Repeat exactly the lines from the start of the material below up to and including the "- Free energy: -39372.2730" line.

━━━━━ Given entries ━━━━━

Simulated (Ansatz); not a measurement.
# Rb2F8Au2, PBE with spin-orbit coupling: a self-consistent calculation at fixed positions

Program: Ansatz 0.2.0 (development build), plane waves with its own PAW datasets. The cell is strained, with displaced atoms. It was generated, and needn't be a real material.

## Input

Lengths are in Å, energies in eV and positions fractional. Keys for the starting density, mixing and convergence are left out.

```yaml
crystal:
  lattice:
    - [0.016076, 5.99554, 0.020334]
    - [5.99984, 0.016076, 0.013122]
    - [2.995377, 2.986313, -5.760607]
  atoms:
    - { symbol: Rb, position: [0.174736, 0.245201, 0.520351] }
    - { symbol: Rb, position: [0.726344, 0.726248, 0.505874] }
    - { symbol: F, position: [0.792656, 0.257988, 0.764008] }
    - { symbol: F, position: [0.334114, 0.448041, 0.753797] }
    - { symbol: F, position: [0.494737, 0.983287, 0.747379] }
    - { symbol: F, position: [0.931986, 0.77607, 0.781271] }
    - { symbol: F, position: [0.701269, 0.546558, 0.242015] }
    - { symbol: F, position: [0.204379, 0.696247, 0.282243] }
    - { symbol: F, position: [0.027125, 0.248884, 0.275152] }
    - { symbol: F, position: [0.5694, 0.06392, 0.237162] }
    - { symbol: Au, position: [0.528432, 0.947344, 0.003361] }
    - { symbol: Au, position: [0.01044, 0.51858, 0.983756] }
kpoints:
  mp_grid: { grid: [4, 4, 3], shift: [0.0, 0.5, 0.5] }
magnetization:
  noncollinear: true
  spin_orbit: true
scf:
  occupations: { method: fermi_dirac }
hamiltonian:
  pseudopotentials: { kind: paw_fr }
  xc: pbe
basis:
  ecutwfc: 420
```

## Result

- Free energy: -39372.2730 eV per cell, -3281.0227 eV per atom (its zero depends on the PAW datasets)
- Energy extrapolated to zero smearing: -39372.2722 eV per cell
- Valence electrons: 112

━━━━━

Reply:
Simulated (Ansatz); not a measurement.
# Rb2F8Au2, PBE with spin-orbit coupling: a self-consistent calculation at fixed positions

Program: Ansatz 0.2.0 (development build), plane waves with its own PAW datasets. The cell is strained, with displaced atoms. It was generated, and needn't be a real material.

## Input

Lengths are in Å, energies in eV and positions fractional. Keys for the starting density, mixing and convergence are left out.

```yaml
crystal:
  lattice:
    - [0.016076, 5.99554, 0.020334]
    - [5.99984, 0.016076, 0.013122]
    - [2.995377, 2.986313, -5.760607]
  atoms:
    - { symbol: Rb, position: [0.174736, 0.245201, 0.520351] }
    - { symbol: Rb, position: [0.726344, 0.726248, 0.505874] }
    - { symbol: F, position: [0.792656, 0.257988, 0.764008] }
    - { symbol: F, position: [0.334114, 0.448041, 0.753797] }
    - { symbol: F, position: [0.494737, 0.983287, 0.747379] }
    - { symbol: F, position: [0.931986, 0.77607, 0.781271] }
    - { symbol: F, position: [0.701269, 0.546558, 0.242015] }
    - { symbol: F, position: [0.204379, 0.696247, 0.282243] }
    - { symbol: F, position: [0.027125, 0.248884, 0.275152] }
    - { symbol: F, position: [0.5694, 0.06392, 0.237162] }
    - { symbol: Au, position: [0.528432, 0.947344, 0.003361] }
    - { symbol: Au, position: [0.01044, 0.51858, 0.983756] }
kpoints:
  mp_grid: { grid: [4, 4, 3], shift: [0.0, 0.5, 0.5] }
magnetization:
  noncollinear: true
  spin_orbit: true
scf:
  occupations: { method: fermi_dirac }
hamiltonian:
  pseudopotentials: { kind: paw_fr }
  xc: pbe
basis:
  ecutwfc: 420
```

## Result

- Free energy: -39372.2730 eV per cell, -3281.0227 eV per atom (its zero depends on the PAW datasets)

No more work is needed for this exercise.